■ GIVEN RECORDS:
■ ■ ■ ■ ■ ■ ■

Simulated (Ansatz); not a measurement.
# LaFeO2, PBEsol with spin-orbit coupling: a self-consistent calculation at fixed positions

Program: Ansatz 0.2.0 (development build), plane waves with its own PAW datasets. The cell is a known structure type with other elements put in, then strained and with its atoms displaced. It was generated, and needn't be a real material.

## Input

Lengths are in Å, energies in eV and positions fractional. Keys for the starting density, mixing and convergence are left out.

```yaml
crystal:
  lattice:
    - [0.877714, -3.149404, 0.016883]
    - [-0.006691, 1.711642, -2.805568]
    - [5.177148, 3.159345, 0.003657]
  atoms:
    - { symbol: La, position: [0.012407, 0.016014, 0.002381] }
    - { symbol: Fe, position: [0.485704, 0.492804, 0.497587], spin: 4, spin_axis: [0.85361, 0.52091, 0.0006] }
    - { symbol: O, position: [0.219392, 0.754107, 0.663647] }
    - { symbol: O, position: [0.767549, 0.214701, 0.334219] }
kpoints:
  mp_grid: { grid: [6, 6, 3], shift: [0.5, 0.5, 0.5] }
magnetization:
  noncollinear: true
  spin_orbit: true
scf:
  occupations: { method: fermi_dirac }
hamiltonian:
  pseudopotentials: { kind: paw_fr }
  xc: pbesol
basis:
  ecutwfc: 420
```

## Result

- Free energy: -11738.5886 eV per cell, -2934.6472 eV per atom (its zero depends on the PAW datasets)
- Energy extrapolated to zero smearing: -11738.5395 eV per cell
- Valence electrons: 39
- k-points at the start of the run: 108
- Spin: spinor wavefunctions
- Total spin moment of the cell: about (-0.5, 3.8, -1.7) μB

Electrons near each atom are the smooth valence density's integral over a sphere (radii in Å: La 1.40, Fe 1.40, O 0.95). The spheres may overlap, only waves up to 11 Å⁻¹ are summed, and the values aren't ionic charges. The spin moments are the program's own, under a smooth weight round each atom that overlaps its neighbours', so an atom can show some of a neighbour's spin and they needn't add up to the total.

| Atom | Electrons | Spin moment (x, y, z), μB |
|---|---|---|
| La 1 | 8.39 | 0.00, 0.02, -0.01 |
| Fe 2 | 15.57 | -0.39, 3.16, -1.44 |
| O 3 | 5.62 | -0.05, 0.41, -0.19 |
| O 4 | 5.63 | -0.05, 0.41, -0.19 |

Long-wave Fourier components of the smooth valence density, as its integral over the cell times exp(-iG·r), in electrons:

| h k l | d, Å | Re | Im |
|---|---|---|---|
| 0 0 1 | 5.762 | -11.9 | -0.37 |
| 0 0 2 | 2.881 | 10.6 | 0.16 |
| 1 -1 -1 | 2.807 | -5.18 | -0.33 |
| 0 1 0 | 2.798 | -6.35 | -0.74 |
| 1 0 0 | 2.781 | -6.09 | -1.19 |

■ ■ ■ ■ ■ ■ ■

■ ACTIVITY: Each line from the start of the listing above through the line containing "# LaFeO2, PBEsol" must be reproduced exactly. Leave out the rest.

■ EXERCISE ANSWER:
Simulated (Ansatz); not a measurement.
# LaFeO2, PBEsol with spin-orbit coupling: a self-consistent calculation at fixed positions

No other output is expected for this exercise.